■ **Work item**
Beginning with the opening line, set down each line of the material below exactly, stopping once the line with "1.62 | 0.00 |" is done.

---------- Entries supplied

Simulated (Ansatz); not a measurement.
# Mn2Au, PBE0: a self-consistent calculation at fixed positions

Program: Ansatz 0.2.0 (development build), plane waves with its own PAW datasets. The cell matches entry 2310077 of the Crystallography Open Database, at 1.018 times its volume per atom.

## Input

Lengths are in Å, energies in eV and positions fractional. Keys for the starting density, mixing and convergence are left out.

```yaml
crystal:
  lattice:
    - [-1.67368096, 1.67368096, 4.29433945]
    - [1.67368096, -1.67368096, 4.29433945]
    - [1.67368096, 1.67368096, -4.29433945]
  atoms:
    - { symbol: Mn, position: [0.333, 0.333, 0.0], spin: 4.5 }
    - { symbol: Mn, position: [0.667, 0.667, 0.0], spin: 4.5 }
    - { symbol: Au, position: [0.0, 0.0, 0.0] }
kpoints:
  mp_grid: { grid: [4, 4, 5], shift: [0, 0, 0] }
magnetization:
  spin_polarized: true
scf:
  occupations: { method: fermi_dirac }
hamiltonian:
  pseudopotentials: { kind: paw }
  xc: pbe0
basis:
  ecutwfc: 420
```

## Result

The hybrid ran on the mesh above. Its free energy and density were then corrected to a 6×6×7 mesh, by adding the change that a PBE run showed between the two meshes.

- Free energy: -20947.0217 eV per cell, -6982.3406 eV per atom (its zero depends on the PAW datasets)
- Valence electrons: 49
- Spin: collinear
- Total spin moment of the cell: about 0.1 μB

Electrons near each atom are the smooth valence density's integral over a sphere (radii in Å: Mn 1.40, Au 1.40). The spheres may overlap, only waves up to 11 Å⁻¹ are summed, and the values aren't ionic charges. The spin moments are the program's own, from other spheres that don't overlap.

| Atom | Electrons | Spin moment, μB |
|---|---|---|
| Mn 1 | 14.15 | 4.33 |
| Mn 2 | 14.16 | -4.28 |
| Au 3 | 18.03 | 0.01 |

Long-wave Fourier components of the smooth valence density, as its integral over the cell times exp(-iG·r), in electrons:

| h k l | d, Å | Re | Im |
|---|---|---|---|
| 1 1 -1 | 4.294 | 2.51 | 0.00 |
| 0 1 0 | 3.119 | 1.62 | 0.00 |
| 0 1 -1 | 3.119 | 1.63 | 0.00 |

--------------------

■ **Written solution**
Simulated (Ansatz); not a measurement.
# Mn2Au, PBE0: a self-consistent calculation at fixed positions

Program: Ansatz 0.2.0 (development build), plane waves with its own PAW datasets. The cell matches entry 2310077 of the Crystallography Open Database, at 1.018 times its volume per atom.

## Input

Lengths are in Å, energies in eV and positions fractional. Keys for the starting density, mixing and convergence are left out.

```yaml
crystal:
  lattice:
    - [-1.67368096, 1.67368096, 4.29433945]
    - [1.67368096, -1.67368096, 4.29433945]
    - [1.67368096, 1.67368096, -4.29433945]
  atoms:
    - { symbol: Mn, position: [0.333, 0.333, 0.0], spin: 4.5 }
    - { symbol: Mn, position: [0.667, 0.667, 0.0], spin: 4.5 }
    - { symbol: Au, position: [0.0, 0.0, 0.0] }
kpoints:
  mp_grid: { grid: [4, 4, 5], shift: [0, 0, 0] }
magnetization:
  spin_polarized: true
scf:
  occupations: { method: fermi_dirac }
hamiltonian:
  pseudopotentials: { kind: paw }
  xc: pbe0
basis:
  ecutwfc: 420
```

## Result

The hybrid ran on the mesh above. Its free energy and density were then corrected to a 6×6×7 mesh, by adding the change that a PBE run showed between the two meshes.

- Free energy: -20947.0217 eV per cell, -6982.3406 eV per atom (its zero depends on the PAW datasets)
- Valence electrons: 49
- Spin: collinear
- Total spin moment of the cell: about 0.1 μB

Electrons near each atom are the smooth valence density's integral over a sphere (radii in Å: Mn 1.40, Au 1.40). The spheres may overlap, only waves up to 11 Å⁻¹ are summed, and the values aren't ionic charges. The spin moments are the program's own, from other spheres that don't overlap.

| Atom | Electrons | Spin moment, μB |
|---|---|---|
| Mn 1 | 14.15 | 4.33 |
| Mn 2 | 14.16 | -4.28 |
| Au 3 | 18.03 | 0.01 |

Long-wave Fourier components of the smooth valence density, as its integral over the cell times exp(-iG·r), in electrons:

| h k l | d, Å | Re | Im |
|---|---|---|---|
| 1 1 -1 | 4.294 | 2.51 | 0.00 |
| 0 1 0 | 3.119 | 1.62 | 0.00 |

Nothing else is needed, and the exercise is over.